###

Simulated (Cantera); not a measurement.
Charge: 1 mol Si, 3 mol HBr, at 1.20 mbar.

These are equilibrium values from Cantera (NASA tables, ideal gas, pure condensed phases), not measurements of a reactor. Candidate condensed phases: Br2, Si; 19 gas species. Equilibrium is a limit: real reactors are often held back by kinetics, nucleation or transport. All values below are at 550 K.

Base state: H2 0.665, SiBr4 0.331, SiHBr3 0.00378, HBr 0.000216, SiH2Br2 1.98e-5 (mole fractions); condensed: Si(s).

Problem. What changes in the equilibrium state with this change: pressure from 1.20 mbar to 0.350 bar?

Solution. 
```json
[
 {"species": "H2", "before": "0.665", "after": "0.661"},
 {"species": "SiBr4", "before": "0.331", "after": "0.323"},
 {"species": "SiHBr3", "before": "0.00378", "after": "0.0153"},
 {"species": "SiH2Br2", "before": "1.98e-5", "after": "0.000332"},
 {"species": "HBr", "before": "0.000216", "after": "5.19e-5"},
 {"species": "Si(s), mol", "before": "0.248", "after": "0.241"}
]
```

###

◆ Task item
Your answer should be the exact lines above from the one with "Charge: 1 mol Si, 3 mol HBr, at 1.20 mbar." through the one with "These are equilibrium", both included, and nothing besides.

◆ Response area
Charge: 1 mol Si, 3 mol HBr, at 1.20 mbar.

These are equilibrium values from Cantera (NASA tables, ideal gas, pure condensed phases), not measurements of a reactor. Candidate condensed phases: Br2, Si; 19 gas species. Equilibrium is a limit: real reactors are often held back by kinetics, nucleation or transport. All values below are at 550 K.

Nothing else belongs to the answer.